Material shown:
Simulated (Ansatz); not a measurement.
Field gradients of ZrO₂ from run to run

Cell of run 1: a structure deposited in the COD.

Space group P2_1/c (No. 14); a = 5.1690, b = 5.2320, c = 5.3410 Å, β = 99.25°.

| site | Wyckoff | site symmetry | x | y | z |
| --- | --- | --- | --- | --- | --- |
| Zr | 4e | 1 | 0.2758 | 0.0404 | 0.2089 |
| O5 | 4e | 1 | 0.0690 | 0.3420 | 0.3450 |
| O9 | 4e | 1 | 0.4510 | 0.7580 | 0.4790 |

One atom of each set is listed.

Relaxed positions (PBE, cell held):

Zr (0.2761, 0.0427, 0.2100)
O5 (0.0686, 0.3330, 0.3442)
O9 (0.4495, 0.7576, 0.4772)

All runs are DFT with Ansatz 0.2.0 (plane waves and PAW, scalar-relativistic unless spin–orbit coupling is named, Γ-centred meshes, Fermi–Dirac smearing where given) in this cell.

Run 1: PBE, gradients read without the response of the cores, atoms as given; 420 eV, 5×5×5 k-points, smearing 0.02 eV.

Brief: Nothing in the data should be left out when you retype it exactly.

Expected answer:
Simulated (Ansatz); not a measurement.
Field gradients of ZrO₂ from run to run

Cell of run 1: a structure deposited in the COD.

Space group P2_1/c (No. 14); a = 5.1690, b = 5.2320, c = 5.3410 Å, β = 99.25°.

| site | Wyckoff | site symmetry | x | y | z |
| --- | --- | --- | --- | --- | --- |
| Zr | 4e | 1 | 0.2758 | 0.0404 | 0.2089 |
| O5 | 4e | 1 | 0.0690 | 0.3420 | 0.3450 |
| O9 | 4e | 1 | 0.4510 | 0.7580 | 0.4790 |

One atom of each set is listed.

Relaxed positions (PBE, cell held):

Zr (0.2761, 0.0427, 0.2100)
O5 (0.0686, 0.3330, 0.3442)
O9 (0.4495, 0.7576, 0.4772)

All runs are DFT with Ansatz 0.2.0 (plane waves and PAW, scalar-relativistic unless spin–orbit coupling is named, Γ-centred meshes, Fermi–Dirac smearing where given) in this cell.

Run 1: PBE, gradients read without the response of the cores, atoms as given; 420 eV, 5×5×5 k-points, smearing 0.02 eV.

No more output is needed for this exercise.